*** Opening SOURCE MATERIAL ***
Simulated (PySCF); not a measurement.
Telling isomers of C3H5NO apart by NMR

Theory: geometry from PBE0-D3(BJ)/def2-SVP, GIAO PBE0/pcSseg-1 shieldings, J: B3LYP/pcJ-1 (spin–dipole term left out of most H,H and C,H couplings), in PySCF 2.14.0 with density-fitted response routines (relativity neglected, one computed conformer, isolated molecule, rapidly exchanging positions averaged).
*** Closing SOURCE MATERIAL ***

- **WORK ITEM**
What you output should match every line above exactly.

- **ANSWER SECTION**
Simulated (PySCF); not a measurement.
Telling isomers of C3H5NO apart by NMR

Theory: geometry from PBE0-D3(BJ)/def2-SVP, GIAO PBE0/pcSseg-1 shieldings, J: B3LYP/pcJ-1 (spin–dipole term left out of most H,H and C,H couplings), in PySCF 2.14.0 with density-fitted response routines (relativity neglected, one computed conformer, isolated molecule, rapidly exchanging positions averaged).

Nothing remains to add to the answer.